» **Action item**:
Exactly as written, transcribe each line of the listing.

** Opening Data provided block **

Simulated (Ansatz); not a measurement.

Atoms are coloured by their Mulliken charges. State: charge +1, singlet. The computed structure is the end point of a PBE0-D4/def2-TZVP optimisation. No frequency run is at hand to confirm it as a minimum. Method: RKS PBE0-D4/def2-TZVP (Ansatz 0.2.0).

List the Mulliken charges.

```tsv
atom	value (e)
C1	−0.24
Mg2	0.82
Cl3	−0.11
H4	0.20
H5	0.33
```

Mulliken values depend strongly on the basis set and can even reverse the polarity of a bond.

** Closing Data provided block **

» **Task response**:
Simulated (Ansatz); not a measurement.

Atoms are coloured by their Mulliken charges. State: charge +1, singlet. The computed structure is the end point of a PBE0-D4/def2-TZVP optimisation. No frequency run is at hand to confirm it as a minimum. Method: RKS PBE0-D4/def2-TZVP (Ansatz 0.2.0).

List the Mulliken charges.

```tsv
atom	value (e)
C1	−0.24
Mg2	0.82
Cl3	−0.11
H4	0.20
H5	0.33
```

Mulliken values depend strongly on the basis set and can even reverse the polarity of a bond.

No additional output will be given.